_RECORD EXTRACTS_:
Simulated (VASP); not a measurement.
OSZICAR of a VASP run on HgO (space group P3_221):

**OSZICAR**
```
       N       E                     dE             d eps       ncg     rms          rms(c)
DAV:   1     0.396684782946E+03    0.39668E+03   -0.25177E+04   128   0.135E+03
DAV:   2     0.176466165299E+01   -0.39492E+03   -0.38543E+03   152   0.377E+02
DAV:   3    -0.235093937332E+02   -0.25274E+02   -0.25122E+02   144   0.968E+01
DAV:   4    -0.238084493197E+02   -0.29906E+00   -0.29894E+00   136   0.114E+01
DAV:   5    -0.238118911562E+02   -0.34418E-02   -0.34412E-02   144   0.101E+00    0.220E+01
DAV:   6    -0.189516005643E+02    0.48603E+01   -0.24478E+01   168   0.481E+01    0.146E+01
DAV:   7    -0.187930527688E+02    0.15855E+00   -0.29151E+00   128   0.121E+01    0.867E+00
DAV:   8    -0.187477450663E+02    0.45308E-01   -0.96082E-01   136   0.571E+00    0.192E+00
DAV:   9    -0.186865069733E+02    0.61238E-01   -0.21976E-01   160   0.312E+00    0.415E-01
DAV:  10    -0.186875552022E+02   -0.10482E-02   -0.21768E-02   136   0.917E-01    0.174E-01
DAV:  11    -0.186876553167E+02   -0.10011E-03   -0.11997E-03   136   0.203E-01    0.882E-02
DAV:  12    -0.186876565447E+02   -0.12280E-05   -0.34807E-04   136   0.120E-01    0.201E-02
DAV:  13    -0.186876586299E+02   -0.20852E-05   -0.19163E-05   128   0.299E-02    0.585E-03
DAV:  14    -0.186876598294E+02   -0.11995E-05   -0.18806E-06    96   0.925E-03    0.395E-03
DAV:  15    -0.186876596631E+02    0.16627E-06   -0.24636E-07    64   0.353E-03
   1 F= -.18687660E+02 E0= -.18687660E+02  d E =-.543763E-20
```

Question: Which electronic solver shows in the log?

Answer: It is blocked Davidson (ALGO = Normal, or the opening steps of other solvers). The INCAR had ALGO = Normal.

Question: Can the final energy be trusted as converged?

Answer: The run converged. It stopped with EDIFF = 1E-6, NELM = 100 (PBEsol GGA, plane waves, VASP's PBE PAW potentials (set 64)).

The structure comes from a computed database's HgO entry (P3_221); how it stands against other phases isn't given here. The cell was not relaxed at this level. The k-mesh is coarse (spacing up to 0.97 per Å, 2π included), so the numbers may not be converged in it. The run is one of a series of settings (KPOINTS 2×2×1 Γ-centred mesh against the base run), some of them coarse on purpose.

_REQUIREMENT_: All lines above between those holding "Answer: It is" and "Answer: The run", inclusive, must be set down unchanged, and no other line may be included.

_SOLUTION_:
Answer: It is blocked Davidson (ALGO = Normal, or the opening steps of other solvers). The INCAR had ALGO = Normal.

Question: Can the final energy be trusted as converged?

Answer: The run converged. It stopped with EDIFF = 1E-6, NELM = 100 (PBEsol GGA, plane waves, VASP's PBE PAW potentials (set 64)).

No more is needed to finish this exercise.